**DATASET**
= = = = =

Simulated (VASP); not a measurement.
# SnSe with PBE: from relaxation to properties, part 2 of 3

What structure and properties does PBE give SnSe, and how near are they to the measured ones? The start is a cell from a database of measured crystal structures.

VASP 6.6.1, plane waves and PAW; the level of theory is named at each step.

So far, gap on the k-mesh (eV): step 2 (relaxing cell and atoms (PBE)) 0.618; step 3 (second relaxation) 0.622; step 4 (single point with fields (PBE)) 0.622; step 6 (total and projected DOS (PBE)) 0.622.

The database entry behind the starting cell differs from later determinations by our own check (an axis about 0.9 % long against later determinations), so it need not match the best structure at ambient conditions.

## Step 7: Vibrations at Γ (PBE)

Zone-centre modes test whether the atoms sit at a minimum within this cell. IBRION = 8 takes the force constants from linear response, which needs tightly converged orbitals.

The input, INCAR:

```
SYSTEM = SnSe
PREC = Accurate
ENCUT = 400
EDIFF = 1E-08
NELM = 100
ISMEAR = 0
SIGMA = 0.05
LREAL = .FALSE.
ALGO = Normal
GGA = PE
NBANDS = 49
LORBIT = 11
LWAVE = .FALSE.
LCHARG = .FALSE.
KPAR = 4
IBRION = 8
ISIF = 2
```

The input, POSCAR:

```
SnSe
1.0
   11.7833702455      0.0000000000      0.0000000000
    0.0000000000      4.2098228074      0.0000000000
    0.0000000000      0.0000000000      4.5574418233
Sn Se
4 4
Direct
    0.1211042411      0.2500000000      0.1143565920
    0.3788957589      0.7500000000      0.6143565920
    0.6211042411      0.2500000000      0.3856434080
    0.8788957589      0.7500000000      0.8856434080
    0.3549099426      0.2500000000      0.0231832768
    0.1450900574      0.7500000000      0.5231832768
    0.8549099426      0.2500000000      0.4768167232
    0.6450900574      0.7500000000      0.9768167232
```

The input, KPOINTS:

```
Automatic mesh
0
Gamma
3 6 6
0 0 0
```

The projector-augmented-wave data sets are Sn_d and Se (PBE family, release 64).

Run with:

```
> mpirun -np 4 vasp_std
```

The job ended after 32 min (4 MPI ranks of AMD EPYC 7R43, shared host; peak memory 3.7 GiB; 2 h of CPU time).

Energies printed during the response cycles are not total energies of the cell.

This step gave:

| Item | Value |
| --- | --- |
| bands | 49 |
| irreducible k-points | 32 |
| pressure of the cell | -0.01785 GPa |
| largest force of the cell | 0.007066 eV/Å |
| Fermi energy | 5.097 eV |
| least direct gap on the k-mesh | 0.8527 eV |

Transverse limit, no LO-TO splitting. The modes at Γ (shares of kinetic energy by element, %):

= = = = =

**WORK REQUEST**
The lines to return begin at the first line of the records and end at the line holding "# SnSe with"; please return them exactly, including both, and nothing beyond.

**WORKED SOLUTION**
Simulated (VASP); not a measurement.
# SnSe with PBE: from relaxation to properties, part 2 of 3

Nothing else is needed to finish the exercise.